■ ASSIGNED TASK:
Could you set down exactly the lines in the records below between the line holding "Å | Re | Im |" and the line holding "-1.86 | 0.03 |", inclusive?

▼
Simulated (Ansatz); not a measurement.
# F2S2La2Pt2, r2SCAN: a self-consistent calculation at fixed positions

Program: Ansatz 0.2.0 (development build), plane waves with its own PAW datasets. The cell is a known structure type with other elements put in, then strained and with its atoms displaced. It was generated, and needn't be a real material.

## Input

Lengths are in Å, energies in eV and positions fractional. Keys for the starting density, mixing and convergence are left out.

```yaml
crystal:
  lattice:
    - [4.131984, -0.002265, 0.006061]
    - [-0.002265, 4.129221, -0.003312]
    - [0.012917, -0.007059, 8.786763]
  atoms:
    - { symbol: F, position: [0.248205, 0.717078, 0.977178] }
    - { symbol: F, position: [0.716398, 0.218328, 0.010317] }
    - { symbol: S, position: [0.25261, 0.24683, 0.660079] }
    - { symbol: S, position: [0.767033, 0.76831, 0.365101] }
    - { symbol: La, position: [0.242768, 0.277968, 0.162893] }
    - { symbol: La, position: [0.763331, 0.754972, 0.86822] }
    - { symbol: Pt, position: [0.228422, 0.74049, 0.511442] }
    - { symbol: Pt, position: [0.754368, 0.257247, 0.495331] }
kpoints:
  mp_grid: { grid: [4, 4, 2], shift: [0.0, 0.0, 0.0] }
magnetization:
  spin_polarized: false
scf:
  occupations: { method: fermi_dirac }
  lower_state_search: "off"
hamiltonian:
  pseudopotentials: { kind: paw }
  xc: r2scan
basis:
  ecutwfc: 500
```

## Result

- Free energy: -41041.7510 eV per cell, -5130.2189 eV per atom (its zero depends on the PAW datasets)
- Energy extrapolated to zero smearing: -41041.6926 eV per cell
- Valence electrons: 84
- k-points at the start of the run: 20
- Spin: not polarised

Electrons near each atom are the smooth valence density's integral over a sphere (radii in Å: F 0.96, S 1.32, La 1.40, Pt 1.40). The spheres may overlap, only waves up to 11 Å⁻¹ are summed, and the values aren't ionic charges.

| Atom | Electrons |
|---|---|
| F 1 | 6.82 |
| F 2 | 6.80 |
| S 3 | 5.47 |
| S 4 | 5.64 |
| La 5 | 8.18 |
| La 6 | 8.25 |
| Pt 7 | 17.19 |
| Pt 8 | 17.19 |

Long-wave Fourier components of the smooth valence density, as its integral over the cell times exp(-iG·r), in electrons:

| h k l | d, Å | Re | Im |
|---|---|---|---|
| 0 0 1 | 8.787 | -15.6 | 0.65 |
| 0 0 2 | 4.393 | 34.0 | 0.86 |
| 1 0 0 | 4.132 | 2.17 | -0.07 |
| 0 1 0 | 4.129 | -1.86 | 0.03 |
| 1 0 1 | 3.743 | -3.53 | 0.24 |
▲

■ WRITTEN REPLY:
| h k l | d, Å | Re | Im |
|---|---|---|---|
| 0 0 1 | 8.787 | -15.6 | 0.65 |
| 0 0 2 | 4.393 | 34.0 | 0.86 |
| 1 0 0 | 4.132 | 2.17 | -0.07 |
| 0 1 0 | 4.129 | -1.86 | 0.03 |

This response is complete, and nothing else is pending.